_Assigned task_
What appears from the first line of the records below through the line containing "Lengths are in" must be reproduced verbatim.

[Opening Records supplied section]

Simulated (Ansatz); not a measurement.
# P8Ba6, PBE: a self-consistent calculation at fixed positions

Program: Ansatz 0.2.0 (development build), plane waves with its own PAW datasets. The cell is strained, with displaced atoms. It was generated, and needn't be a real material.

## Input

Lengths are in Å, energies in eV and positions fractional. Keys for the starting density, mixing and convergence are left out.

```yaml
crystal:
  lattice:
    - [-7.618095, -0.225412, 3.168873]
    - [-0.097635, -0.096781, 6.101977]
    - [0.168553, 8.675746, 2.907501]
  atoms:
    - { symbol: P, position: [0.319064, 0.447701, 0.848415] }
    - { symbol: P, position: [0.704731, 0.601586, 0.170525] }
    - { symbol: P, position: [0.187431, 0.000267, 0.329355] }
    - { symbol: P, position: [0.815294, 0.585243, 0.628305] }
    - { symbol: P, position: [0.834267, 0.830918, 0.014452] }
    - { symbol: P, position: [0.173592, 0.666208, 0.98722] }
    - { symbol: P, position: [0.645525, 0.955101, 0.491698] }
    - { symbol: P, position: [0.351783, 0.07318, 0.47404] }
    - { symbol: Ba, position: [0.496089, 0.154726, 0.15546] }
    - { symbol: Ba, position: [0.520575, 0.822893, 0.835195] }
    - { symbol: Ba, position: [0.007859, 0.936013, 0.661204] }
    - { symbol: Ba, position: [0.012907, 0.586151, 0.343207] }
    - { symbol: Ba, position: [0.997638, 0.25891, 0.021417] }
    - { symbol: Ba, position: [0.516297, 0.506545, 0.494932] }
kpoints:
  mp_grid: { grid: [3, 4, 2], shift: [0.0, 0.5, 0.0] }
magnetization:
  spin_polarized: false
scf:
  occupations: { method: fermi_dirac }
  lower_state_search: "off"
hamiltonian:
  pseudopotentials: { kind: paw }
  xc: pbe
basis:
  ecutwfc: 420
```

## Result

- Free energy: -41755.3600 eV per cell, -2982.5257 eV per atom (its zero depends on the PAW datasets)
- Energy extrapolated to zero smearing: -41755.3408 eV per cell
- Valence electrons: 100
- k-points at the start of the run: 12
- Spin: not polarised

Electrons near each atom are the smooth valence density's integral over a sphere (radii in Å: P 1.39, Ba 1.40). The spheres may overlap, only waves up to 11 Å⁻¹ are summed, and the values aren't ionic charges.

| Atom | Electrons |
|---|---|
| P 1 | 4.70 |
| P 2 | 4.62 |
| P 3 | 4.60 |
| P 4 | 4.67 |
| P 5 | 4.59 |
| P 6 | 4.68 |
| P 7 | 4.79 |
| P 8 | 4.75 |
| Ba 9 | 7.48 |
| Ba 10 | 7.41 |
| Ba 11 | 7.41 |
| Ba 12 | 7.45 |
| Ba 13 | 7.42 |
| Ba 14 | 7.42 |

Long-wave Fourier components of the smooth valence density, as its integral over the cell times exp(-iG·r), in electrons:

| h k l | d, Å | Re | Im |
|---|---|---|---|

[Closing Records supplied section]

_Problem solution_
Simulated (Ansatz); not a measurement.
# P8Ba6, PBE: a self-consistent calculation at fixed positions

Program: Ansatz 0.2.0 (development build), plane waves with its own PAW datasets. The cell is strained, with displaced atoms. It was generated, and needn't be a real material.

## Input

Lengths are in Å, energies in eV and positions fractional. Keys for the starting density, mixing and convergence are left out.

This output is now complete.